> _REQUIRED ACTION_: Below are some records; output exactly the lines from the line with "# Te₂Mo: a line through an energy map" to the line with "How does the", both ends kept, and nothing more.

····················
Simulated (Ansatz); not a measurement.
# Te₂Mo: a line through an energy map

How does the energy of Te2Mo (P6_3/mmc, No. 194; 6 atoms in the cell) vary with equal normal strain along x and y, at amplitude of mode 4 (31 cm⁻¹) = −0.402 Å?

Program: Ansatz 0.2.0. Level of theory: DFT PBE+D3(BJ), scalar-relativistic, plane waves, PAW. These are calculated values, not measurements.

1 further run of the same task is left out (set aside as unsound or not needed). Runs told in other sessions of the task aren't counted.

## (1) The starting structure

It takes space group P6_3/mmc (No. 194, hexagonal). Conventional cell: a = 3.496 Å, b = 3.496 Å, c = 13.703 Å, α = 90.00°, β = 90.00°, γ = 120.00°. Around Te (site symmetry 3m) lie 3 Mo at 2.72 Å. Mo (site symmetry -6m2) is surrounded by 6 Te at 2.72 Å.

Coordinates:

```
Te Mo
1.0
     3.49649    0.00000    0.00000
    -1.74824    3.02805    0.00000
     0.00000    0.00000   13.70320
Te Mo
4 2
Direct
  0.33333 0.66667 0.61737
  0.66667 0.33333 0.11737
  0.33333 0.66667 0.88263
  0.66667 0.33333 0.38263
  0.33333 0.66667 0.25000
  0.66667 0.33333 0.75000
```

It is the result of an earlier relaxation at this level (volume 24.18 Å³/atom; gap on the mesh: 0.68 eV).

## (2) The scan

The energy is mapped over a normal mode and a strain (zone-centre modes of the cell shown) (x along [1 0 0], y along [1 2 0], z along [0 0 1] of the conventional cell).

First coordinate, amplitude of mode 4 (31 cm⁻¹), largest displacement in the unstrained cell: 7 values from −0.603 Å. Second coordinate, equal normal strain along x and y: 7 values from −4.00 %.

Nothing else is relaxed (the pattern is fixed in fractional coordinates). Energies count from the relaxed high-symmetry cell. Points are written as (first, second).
····················

> _WRITTEN RESPONSE_:
# Te₂Mo: a line through an energy map

How does the energy of Te2Mo (P6_3/mmc, No. 194; 6 atoms in the cell) vary with equal normal strain along x and y, at amplitude of mode 4 (31 cm⁻¹) = −0.402 Å?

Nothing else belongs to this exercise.